(Beginning of Stored data)

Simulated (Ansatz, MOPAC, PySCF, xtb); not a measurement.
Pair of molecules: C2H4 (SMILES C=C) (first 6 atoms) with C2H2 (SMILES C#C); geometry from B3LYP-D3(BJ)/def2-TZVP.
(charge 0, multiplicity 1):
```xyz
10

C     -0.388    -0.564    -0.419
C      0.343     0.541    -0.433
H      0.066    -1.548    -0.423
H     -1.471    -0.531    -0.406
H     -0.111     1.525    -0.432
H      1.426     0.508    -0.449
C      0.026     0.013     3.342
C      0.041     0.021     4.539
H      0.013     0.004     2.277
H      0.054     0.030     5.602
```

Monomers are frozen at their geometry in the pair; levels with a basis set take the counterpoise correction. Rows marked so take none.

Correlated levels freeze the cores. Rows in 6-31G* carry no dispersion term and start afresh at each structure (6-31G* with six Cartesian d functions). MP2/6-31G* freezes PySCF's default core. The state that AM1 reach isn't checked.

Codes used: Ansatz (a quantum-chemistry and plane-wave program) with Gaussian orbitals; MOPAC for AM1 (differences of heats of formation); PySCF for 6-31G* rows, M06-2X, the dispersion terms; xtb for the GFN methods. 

(End of Stored data)

Brief: Copy out the full listing exactly.

Task response:
Simulated (Ansatz, MOPAC, PySCF, xtb); not a measurement.
Pair of molecules: C2H4 (SMILES C=C) (first 6 atoms) with C2H2 (SMILES C#C); geometry from B3LYP-D3(BJ)/def2-TZVP.
(charge 0, multiplicity 1):
```xyz
10

C     -0.388    -0.564    -0.419
C      0.343     0.541    -0.433
H      0.066    -1.548    -0.423
H     -1.471    -0.531    -0.406
H     -0.111     1.525    -0.432
H      1.426     0.508    -0.449
C      0.026     0.013     3.342
C      0.041     0.021     4.539
H      0.013     0.004     2.277
H      0.054     0.030     5.602
```

Monomers are frozen at their geometry in the pair; levels with a basis set take the counterpoise correction. Rows marked so take none.

Correlated levels freeze the cores. Rows in 6-31G* carry no dispersion term and start afresh at each structure (6-31G* with six Cartesian d functions). MP2/6-31G* freezes PySCF's default core. The state that AM1 reach isn't checked.

Codes used: Ansatz (a quantum-chemistry and plane-wave program) with Gaussian orbitals; MOPAC for AM1 (differences of heats of formation); PySCF for 6-31G* rows, M06-2X, the dispersion terms; xtb for the GFN methods. 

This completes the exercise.